| Action item |
Extract all of the data and reproduce it precisely.

* * * * * * * * *

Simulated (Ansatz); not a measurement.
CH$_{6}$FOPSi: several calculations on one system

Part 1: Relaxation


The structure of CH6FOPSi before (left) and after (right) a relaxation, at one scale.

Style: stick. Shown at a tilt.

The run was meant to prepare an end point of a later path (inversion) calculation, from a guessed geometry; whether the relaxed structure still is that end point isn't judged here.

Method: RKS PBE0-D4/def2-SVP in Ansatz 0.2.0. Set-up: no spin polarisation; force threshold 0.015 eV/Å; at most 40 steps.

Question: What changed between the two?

* * * * * * * * *

| Answer box |
Simulated (Ansatz); not a measurement.
CH$_{6}$FOPSi: several calculations on one system

Part 1: Relaxation


The structure of CH6FOPSi before (left) and after (right) a relaxation, at one scale.

Style: stick. Shown at a tilt.

The run was meant to prepare an end point of a later path (inversion) calculation, from a guessed geometry; whether the relaxed structure still is that end point isn't judged here.

Method: RKS PBE0-D4/def2-SVP in Ansatz 0.2.0. Set-up: no spin polarisation; force threshold 0.015 eV/Å; at most 40 steps.

Question: What changed between the two?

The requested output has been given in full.